■ WORK ORDER: Transcribe every line of the records verbatim.

■ RECORDS SHOWN:
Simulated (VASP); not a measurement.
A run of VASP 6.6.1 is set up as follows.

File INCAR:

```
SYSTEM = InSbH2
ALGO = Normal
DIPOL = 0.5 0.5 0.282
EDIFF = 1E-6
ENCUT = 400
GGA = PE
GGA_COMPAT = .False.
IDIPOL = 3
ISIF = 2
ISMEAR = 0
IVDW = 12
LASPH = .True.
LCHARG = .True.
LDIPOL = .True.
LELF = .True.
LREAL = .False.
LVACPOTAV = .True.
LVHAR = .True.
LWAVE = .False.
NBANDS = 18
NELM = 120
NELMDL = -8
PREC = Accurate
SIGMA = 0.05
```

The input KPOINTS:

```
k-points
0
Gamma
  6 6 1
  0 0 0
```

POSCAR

■ REPLY:
Simulated (VASP); not a measurement.
A run of VASP 6.6.1 is set up as follows.

File INCAR:

```
SYSTEM = InSbH2
ALGO = Normal
DIPOL = 0.5 0.5 0.282
EDIFF = 1E-6
ENCUT = 400
GGA = PE
GGA_COMPAT = .False.
IDIPOL = 3
ISIF = 2
ISMEAR = 0
IVDW = 12
LASPH = .True.
LCHARG = .True.
LDIPOL = .True.
LELF = .True.
LREAL = .False.
LVACPOTAV = .True.
LVHAR = .True.
LWAVE = .False.
NBANDS = 18
NELM = 120
NELMDL = -8
PREC = Accurate
SIGMA = 0.05
```

The input KPOINTS:

```
k-points
0
Gamma
  6 6 1
  0 0 0
```

POSCAR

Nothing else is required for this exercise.